Task item >>
Write out the data below exactly, from its first line to the line containing "Q: How long", that line included.

Information >>
((

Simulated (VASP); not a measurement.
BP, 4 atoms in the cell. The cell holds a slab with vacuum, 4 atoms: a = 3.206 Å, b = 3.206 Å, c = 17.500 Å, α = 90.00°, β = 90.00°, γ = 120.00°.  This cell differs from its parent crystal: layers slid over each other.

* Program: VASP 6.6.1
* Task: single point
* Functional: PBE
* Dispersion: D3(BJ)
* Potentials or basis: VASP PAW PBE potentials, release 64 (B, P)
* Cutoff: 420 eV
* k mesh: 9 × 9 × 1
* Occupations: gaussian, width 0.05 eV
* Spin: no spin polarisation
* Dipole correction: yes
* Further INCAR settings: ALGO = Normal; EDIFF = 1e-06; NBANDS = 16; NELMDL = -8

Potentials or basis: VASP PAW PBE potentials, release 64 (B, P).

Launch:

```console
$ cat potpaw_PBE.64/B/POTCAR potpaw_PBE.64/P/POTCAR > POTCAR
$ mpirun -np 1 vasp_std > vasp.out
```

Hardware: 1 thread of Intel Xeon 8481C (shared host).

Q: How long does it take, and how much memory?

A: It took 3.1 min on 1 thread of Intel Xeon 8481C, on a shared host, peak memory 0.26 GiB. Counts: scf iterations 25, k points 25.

))

Exercise result >>
Simulated (VASP); not a measurement.
BP, 4 atoms in the cell. The cell holds a slab with vacuum, 4 atoms: a = 3.206 Å, b = 3.206 Å, c = 17.500 Å, α = 90.00°, β = 90.00°, γ = 120.00°.  This cell differs from its parent crystal: layers slid over each other.

* Program: VASP 6.6.1
* Task: single point
* Functional: PBE
* Dispersion: D3(BJ)
* Potentials or basis: VASP PAW PBE potentials, release 64 (B, P)
* Cutoff: 420 eV
* k mesh: 9 × 9 × 1
* Occupations: gaussian, width 0.05 eV
* Spin: no spin polarisation
* Dipole correction: yes
* Further INCAR settings: ALGO = Normal; EDIFF = 1e-06; NBANDS = 16; NELMDL = -8

Potentials or basis: VASP PAW PBE potentials, release 64 (B, P).

Launch:

```console
$ cat potpaw_PBE.64/B/POTCAR potpaw_PBE.64/P/POTCAR > POTCAR
$ mpirun -np 1 vasp_std > vasp.out
```

Hardware: 1 thread of Intel Xeon 8481C (shared host).

Q: How long does it take, and how much memory?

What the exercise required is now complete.